> _Work request_
Two lines below mark the span: the one containing "[Runs of the" and the one containing "[Cells called generated". Set down both, plus every line between, exactly as they stand, and nothing else.

> _Records shown_
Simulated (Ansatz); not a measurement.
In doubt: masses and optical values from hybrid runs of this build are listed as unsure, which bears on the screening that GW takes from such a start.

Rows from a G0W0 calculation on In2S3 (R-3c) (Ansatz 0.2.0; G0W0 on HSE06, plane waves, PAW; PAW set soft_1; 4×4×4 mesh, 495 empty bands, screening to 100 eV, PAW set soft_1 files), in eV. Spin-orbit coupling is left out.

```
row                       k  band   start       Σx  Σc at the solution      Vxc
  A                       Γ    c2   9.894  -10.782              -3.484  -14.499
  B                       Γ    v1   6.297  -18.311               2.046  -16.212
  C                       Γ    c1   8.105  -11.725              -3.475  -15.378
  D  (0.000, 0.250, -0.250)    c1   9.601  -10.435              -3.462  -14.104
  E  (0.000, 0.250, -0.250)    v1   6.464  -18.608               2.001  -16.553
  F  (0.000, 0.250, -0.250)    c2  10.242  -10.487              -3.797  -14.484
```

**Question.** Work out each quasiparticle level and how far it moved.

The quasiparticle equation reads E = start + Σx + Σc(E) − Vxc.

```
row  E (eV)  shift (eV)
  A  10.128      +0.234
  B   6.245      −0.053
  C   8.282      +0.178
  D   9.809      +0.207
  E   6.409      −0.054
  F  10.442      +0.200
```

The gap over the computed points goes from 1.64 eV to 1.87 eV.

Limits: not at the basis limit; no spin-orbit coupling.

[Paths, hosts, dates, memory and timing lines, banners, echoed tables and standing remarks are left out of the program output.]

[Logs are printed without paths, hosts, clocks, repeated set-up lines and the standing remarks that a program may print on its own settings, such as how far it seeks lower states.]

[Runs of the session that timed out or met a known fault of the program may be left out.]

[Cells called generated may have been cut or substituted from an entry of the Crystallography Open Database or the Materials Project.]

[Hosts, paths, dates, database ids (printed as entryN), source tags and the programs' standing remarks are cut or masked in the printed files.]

> _Task result_
[Runs of the session that timed out or met a known fault of the program may be left out.]

[Cells called generated may have been cut or substituted from an entry of the Crystallography Open Database or the Materials Project.]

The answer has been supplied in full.